Data records
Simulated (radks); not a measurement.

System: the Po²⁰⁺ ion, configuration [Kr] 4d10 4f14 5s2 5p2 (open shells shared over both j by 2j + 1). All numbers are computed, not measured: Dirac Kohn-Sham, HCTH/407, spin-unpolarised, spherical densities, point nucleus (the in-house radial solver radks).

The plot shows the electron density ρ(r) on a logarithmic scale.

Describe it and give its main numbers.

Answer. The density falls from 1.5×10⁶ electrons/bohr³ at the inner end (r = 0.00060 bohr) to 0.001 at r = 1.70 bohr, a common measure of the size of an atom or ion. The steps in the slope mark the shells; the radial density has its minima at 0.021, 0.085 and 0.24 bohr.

Task item
Please restate only the opening stretch of the records above: every line from the first through the one containing "System: the Po²⁰⁺", exactly as written.

Answer space
Simulated (radks); not a measurement.

System: the Po²⁰⁺ ion, configuration [Kr] 4d10 4f14 5s2 5p2 (open shells shared over both j by 2j + 1). All numbers are computed, not measured: Dirac Kohn-Sham, HCTH/407, spin-unpolarised, spherical densities, point nucleus (the in-house radial solver radks).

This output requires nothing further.